• _Listed records_:
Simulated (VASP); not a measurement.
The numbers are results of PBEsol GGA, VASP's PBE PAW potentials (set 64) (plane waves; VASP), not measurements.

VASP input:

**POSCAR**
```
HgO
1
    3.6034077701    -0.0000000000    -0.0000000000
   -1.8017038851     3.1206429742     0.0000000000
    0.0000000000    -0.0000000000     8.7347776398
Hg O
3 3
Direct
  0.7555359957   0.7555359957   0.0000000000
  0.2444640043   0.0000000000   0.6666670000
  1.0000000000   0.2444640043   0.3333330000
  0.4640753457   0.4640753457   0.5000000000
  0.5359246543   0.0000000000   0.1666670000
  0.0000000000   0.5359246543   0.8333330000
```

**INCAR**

• _Action item_: The reply should consist of all the records, repeated exactly.

• _Result_:
Simulated (VASP); not a measurement.
The numbers are results of PBEsol GGA, VASP's PBE PAW potentials (set 64) (plane waves; VASP), not measurements.

VASP input:

**POSCAR**
```
HgO
1
    3.6034077701    -0.0000000000    -0.0000000000
   -1.8017038851     3.1206429742     0.0000000000
    0.0000000000    -0.0000000000     8.7347776398
Hg O
3 3
Direct
  0.7555359957   0.7555359957   0.0000000000
  0.2444640043   0.0000000000   0.6666670000
  1.0000000000   0.2444640043   0.3333330000
  0.4640753457   0.4640753457   0.5000000000
  0.5359246543   0.0000000000   0.1666670000
  0.0000000000   0.5359246543   0.8333330000
```

**INCAR**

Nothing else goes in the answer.